The data:
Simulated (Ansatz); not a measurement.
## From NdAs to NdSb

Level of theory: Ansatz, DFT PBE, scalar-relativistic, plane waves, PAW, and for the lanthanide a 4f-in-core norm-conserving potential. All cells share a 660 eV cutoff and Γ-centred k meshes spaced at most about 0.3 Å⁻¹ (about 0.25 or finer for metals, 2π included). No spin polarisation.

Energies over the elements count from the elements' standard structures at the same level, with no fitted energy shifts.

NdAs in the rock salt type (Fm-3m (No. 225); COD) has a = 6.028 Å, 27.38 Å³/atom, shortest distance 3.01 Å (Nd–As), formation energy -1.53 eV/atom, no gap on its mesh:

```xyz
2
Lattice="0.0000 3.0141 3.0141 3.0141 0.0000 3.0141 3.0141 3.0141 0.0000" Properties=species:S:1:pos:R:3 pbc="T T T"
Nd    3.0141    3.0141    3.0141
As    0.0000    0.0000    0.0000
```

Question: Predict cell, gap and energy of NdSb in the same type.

Assigned task:
Output the data above in full and exactly.

Task solution:
Simulated (Ansatz); not a measurement.
## From NdAs to NdSb

Level of theory: Ansatz, DFT PBE, scalar-relativistic, plane waves, PAW, and for the lanthanide a 4f-in-core norm-conserving potential. All cells share a 660 eV cutoff and Γ-centred k meshes spaced at most about 0.3 Å⁻¹ (about 0.25 or finer for metals, 2π included). No spin polarisation.

Energies over the elements count from the elements' standard structures at the same level, with no fitted energy shifts.

NdAs in the rock salt type (Fm-3m (No. 225); COD) has a = 6.028 Å, 27.38 Å³/atom, shortest distance 3.01 Å (Nd–As), formation energy -1.53 eV/atom, no gap on its mesh:

```xyz
2
Lattice="0.0000 3.0141 3.0141 3.0141 0.0000 3.0141 3.0141 3.0141 0.0000" Properties=species:S:1:pos:R:3 pbc="T T T"
Nd    3.0141    3.0141    3.0141
As    0.0000    0.0000    0.0000
```

Question: Predict cell, gap and energy of NdSb in the same type.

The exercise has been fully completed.